• _Provided records_:
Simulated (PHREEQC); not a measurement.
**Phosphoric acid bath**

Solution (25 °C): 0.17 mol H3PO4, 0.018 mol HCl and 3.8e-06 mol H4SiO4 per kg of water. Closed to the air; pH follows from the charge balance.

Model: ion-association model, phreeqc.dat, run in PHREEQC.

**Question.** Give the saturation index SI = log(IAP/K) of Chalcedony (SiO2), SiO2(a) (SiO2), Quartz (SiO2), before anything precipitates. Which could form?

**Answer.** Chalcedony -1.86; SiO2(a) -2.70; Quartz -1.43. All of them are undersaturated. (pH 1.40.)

• _Work task_:
From the listing above, return the lines starting at the one with "Solution (25 °C): 0.17" and ending at the one with "Model: ion-association model, phreeqc.dat, run", both kept, exactly as they appear and nothing more.

• _Task result_:
Solution (25 °C): 0.17 mol H3PO4, 0.018 mol HCl and 3.8e-06 mol H4SiO4 per kg of water. Closed to the air; pH follows from the charge balance.

Model: ion-association model, phreeqc.dat, run in PHREEQC.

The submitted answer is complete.